### REQUIREMENT
Your answer should be the records below, written out exactly.

• • • •
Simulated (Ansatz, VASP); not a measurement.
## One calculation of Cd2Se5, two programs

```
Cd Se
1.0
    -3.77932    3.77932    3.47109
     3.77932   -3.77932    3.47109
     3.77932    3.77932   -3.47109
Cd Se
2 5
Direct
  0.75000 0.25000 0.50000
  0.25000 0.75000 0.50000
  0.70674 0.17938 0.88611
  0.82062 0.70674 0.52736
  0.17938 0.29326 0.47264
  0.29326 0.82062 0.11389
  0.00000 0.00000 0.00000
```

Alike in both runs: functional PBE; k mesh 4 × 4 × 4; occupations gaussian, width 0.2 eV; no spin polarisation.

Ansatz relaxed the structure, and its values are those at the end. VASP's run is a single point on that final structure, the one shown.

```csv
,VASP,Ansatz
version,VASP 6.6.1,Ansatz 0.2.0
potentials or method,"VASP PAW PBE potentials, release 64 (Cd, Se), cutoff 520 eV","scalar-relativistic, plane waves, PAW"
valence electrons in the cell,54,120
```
• • • •

### RESPONSE
Simulated (Ansatz, VASP); not a measurement.
## One calculation of Cd2Se5, two programs

```
Cd Se
1.0
    -3.77932    3.77932    3.47109
     3.77932   -3.77932    3.47109
     3.77932    3.77932   -3.47109
Cd Se
2 5
Direct
  0.75000 0.25000 0.50000
  0.25000 0.75000 0.50000
  0.70674 0.17938 0.88611
  0.82062 0.70674 0.52736
  0.17938 0.29326 0.47264
  0.29326 0.82062 0.11389
  0.00000 0.00000 0.00000
```

Alike in both runs: functional PBE; k mesh 4 × 4 × 4; occupations gaussian, width 0.2 eV; no spin polarisation.

Ansatz relaxed the structure, and its values are those at the end. VASP's run is a single point on that final structure, the one shown.

```csv
,VASP,Ansatz
version,VASP 6.6.1,Ansatz 0.2.0
potentials or method,"VASP PAW PBE potentials, release 64 (Cd, Se), cutoff 520 eV","scalar-relativistic, plane waves, PAW"
valence electrons in the cell,54,120
```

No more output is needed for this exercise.